* Provided data:
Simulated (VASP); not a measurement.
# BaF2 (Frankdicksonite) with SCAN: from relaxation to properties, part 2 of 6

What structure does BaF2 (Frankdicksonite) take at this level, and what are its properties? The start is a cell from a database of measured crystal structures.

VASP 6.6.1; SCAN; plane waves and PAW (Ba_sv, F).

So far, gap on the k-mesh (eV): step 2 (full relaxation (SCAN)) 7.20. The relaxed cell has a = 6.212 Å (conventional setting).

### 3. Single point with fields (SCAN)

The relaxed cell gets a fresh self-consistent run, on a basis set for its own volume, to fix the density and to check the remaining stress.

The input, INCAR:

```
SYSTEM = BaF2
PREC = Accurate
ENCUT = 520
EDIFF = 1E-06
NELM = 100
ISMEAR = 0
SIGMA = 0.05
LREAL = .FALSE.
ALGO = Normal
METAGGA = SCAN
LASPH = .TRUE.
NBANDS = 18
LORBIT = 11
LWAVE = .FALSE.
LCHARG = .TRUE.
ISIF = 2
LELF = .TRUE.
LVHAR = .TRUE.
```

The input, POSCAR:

* Work task: Please reproduce all of the entries above exactly as they appear.

* Exercise output:
Simulated (VASP); not a measurement.
# BaF2 (Frankdicksonite) with SCAN: from relaxation to properties, part 2 of 6

What structure does BaF2 (Frankdicksonite) take at this level, and what are its properties? The start is a cell from a database of measured crystal structures.

VASP 6.6.1; SCAN; plane waves and PAW (Ba_sv, F).

So far, gap on the k-mesh (eV): step 2 (full relaxation (SCAN)) 7.20. The relaxed cell has a = 6.212 Å (conventional setting).

### 3. Single point with fields (SCAN)

The relaxed cell gets a fresh self-consistent run, on a basis set for its own volume, to fix the density and to check the remaining stress.

The input, INCAR:

```
SYSTEM = BaF2
PREC = Accurate
ENCUT = 520
EDIFF = 1E-06
NELM = 100
ISMEAR = 0
SIGMA = 0.05
LREAL = .FALSE.
ALGO = Normal
METAGGA = SCAN
LASPH = .TRUE.
NBANDS = 18
LORBIT = 11
LWAVE = .FALSE.
LCHARG = .TRUE.
ISIF = 2
LELF = .TRUE.
LVHAR = .TRUE.
```

The input, POSCAR:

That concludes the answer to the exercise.